**ACTION ITEM**
Look through the records below for the line with "Question: Predict the pressure.". Return that line and each one after it up to and including the line with "Answer: 0.0 GPa.", exactly.

RECORDS SUPPLIED Start Marker

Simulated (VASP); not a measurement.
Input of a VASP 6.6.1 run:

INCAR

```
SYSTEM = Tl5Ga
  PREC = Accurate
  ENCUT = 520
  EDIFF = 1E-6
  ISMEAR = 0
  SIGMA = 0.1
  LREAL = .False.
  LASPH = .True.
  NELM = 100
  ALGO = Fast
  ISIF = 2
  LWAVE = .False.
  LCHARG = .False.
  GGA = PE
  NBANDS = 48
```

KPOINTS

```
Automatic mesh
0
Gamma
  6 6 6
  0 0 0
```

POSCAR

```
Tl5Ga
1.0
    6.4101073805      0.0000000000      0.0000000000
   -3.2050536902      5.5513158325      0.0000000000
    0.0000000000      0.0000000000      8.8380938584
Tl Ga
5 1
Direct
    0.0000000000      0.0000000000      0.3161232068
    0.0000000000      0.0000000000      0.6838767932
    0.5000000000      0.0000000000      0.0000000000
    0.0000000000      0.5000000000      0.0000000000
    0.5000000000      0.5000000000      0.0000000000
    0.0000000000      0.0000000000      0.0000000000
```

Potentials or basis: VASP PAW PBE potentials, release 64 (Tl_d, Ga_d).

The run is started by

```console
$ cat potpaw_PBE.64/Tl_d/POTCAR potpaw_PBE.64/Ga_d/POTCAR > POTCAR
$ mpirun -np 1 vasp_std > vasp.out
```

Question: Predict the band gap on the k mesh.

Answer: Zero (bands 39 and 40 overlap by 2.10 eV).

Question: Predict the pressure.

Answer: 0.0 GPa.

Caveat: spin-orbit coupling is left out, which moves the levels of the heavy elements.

RECORDS SUPPLIED End Marker

**WRITTEN REPLY**
Question: Predict the pressure.

Answer: 0.0 GPa.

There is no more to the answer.